Brief: An unaltered copy of every line below is the expected output.

::::::::::

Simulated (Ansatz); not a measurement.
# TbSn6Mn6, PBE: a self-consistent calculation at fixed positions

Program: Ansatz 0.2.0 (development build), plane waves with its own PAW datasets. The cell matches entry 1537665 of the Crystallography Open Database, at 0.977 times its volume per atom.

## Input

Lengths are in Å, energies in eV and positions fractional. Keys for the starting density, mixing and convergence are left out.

::::::::::

Task response:
Simulated (Ansatz); not a measurement.
# TbSn6Mn6, PBE: a self-consistent calculation at fixed positions

Program: Ansatz 0.2.0 (development build), plane waves with its own PAW datasets. The cell matches entry 1537665 of the Crystallography Open Database, at 0.977 times its volume per atom.

## Input

Lengths are in Å, energies in eV and positions fractional. Keys for the starting density, mixing and convergence are left out.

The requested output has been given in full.